**Data records**
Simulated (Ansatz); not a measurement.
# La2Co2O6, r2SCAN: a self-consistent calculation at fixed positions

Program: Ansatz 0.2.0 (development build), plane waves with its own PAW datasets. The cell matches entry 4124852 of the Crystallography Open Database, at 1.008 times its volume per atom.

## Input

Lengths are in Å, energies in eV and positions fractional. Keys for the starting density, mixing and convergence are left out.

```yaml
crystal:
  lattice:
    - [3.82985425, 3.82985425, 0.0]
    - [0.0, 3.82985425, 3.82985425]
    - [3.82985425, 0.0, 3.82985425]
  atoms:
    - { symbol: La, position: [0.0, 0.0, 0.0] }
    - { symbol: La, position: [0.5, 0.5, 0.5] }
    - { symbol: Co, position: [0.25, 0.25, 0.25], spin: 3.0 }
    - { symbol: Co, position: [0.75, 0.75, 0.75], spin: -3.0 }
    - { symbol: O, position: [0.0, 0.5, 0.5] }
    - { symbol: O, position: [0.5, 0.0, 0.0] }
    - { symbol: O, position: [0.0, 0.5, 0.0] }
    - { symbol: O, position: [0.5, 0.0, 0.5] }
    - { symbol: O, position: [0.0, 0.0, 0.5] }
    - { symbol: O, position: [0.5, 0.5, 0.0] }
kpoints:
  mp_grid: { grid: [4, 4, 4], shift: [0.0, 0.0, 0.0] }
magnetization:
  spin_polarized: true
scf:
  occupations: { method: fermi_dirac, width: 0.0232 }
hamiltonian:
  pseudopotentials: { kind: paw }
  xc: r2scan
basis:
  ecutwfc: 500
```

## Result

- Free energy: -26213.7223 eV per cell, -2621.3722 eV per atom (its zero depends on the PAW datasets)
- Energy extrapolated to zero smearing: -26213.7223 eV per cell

**Work instruction**
Once you find the line with "Lengths are in" in the entries above, output it and each line after it up to and including the line with "- Free energy: -26213.7223", and nothing else.

**Answer area**
Lengths are in Å, energies in eV and positions fractional. Keys for the starting density, mixing and convergence are left out.

```yaml
crystal:
  lattice:
    - [3.82985425, 3.82985425, 0.0]
    - [0.0, 3.82985425, 3.82985425]
    - [3.82985425, 0.0, 3.82985425]
  atoms:
    - { symbol: La, position: [0.0, 0.0, 0.0] }
    - { symbol: La, position: [0.5, 0.5, 0.5] }
    - { symbol: Co, position: [0.25, 0.25, 0.25], spin: 3.0 }
    - { symbol: Co, position: [0.75, 0.75, 0.75], spin: -3.0 }
    - { symbol: O, position: [0.0, 0.5, 0.5] }
    - { symbol: O, position: [0.5, 0.0, 0.0] }
    - { symbol: O, position: [0.0, 0.5, 0.0] }
    - { symbol: O, position: [0.5, 0.0, 0.5] }
    - { symbol: O, position: [0.0, 0.0, 0.5] }
    - { symbol: O, position: [0.5, 0.5, 0.0] }
kpoints:
  mp_grid: { grid: [4, 4, 4], shift: [0.0, 0.0, 0.0] }
magnetization:
  spin_polarized: true
scf:
  occupations: { method: fermi_dirac, width: 0.0232 }
hamiltonian:
  pseudopotentials: { kind: paw }
  xc: r2scan
basis:
  ecutwfc: 500
```

## Result

- Free energy: -26213.7223 eV per cell, -2621.3722 eV per atom (its zero depends on the PAW datasets)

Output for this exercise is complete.